Exercise:
The line containing "Gas-phase reaction: 2" marks the end: write out exactly every line from the first line of the data below through that line, and only those.

Listed entries:
<<<<

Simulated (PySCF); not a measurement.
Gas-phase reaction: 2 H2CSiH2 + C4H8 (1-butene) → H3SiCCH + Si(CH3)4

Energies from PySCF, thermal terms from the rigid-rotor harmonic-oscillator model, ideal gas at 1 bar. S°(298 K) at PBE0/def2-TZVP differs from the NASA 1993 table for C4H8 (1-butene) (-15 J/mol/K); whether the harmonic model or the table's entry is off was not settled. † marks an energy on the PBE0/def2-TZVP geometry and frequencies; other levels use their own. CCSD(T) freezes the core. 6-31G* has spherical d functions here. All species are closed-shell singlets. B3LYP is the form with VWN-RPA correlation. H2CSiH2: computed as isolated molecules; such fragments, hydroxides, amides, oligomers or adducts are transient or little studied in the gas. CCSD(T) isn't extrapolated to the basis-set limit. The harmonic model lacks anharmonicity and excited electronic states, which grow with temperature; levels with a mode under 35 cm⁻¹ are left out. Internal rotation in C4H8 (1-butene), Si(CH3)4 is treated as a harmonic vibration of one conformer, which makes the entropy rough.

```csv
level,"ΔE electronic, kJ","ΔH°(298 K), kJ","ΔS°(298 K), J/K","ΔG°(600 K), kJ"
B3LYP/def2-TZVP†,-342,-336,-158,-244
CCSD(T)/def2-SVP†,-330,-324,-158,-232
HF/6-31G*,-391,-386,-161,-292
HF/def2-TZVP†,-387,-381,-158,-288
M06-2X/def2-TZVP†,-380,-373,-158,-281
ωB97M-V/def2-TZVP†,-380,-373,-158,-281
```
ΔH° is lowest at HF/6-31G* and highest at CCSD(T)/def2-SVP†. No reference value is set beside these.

>>>>

Solution:
Simulated (PySCF); not a measurement.
Gas-phase reaction: 2 H2CSiH2 + C4H8 (1-butene) → H3SiCCH + Si(CH3)4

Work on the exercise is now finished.